*Activity*
Will you return, word for word, only the lines from the top of the data below down to and including the one with "The self-consistent density"?

*Supplied material*
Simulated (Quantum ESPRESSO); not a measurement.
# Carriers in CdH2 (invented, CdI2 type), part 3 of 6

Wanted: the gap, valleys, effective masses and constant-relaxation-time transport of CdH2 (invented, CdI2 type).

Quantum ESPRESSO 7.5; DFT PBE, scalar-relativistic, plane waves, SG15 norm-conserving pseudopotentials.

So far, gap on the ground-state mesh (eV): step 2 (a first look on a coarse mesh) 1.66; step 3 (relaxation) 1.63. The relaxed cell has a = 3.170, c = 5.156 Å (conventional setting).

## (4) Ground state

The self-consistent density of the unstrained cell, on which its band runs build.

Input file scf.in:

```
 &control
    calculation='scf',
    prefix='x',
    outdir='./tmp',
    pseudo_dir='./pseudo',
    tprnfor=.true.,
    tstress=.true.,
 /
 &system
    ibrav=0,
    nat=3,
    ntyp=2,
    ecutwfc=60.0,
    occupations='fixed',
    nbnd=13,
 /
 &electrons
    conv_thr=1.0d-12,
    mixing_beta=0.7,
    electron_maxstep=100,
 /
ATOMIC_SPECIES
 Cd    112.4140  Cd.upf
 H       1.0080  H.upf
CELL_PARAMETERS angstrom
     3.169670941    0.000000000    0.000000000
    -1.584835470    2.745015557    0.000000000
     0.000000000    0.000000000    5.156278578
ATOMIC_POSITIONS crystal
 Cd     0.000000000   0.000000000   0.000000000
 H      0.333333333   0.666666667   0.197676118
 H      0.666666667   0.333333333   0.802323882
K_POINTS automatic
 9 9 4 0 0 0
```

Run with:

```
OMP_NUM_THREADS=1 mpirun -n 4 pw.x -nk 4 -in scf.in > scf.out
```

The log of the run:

*Your response*
Simulated (Quantum ESPRESSO); not a measurement.
# Carriers in CdH2 (invented, CdI2 type), part 3 of 6

Wanted: the gap, valleys, effective masses and constant-relaxation-time transport of CdH2 (invented, CdI2 type).

Quantum ESPRESSO 7.5; DFT PBE, scalar-relativistic, plane waves, SG15 norm-conserving pseudopotentials.

So far, gap on the ground-state mesh (eV): step 2 (a first look on a coarse mesh) 1.66; step 3 (relaxation) 1.63. The relaxed cell has a = 3.170, c = 5.156 Å (conventional setting).

## (4) Ground state

The self-consistent density of the unstrained cell, on which its band runs build.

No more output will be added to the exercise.